The required output is every entry below, copied exactly.

========================================
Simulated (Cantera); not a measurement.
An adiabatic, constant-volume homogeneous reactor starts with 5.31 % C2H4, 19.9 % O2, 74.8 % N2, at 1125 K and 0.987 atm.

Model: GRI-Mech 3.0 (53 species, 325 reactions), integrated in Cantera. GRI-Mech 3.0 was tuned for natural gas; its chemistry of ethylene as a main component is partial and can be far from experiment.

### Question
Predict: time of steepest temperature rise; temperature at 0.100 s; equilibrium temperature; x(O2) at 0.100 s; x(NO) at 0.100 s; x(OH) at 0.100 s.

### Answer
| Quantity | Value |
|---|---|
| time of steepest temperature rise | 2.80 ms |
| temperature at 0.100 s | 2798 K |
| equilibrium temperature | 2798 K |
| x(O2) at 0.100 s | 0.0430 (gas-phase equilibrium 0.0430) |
========================================

Response area >>
Simulated (Cantera); not a measurement.
An adiabatic, constant-volume homogeneous reactor starts with 5.31 % C2H4, 19.9 % O2, 74.8 % N2, at 1125 K and 0.987 atm.

Model: GRI-Mech 3.0 (53 species, 325 reactions), integrated in Cantera. GRI-Mech 3.0 was tuned for natural gas; its chemistry of ethylene as a main component is partial and can be far from experiment.

### Question
Predict: time of steepest temperature rise; temperature at 0.100 s; equilibrium temperature; x(O2) at 0.100 s; x(NO) at 0.100 s; x(OH) at 0.100 s.

### Answer
| Quantity | Value |
|---|---|
| time of steepest temperature rise | 2.80 ms |
| temperature at 0.100 s | 2798 K |
| equilibrium temperature | 2798 K |
| x(O2) at 0.100 s | 0.0430 (gas-phase equilibrium 0.0430) |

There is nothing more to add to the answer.